### Given data
============

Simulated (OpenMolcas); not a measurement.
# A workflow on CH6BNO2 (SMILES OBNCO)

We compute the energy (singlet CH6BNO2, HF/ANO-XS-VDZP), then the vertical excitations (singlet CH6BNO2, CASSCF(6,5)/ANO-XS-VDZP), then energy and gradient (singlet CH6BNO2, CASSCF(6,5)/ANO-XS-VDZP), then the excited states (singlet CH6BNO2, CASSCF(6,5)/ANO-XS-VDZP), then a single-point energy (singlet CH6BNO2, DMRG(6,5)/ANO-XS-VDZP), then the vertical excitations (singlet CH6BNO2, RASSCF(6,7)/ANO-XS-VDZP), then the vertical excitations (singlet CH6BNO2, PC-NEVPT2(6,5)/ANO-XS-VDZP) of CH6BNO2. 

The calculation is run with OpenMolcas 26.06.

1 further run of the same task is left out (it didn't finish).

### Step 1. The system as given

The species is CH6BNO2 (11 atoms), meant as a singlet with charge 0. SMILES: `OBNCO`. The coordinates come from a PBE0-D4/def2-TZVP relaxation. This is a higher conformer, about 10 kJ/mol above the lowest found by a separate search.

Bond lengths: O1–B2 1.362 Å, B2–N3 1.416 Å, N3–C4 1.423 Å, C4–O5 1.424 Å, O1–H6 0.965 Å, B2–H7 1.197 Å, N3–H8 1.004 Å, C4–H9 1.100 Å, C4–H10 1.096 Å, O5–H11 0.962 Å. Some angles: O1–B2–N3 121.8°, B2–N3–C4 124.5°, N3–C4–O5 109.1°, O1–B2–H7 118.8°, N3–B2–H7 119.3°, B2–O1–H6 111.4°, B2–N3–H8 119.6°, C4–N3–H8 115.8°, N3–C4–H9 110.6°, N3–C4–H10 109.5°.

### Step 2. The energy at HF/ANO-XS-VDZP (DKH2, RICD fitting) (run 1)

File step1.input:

============

### Work order
Give back, unchanged, the run of lines in the listing above that begins at the line containing "1 further run" and ends at the line containing "### Step 1. The system as given", both included.

### Task output
1 further run of the same task is left out (it didn't finish).

### Step 1. The system as given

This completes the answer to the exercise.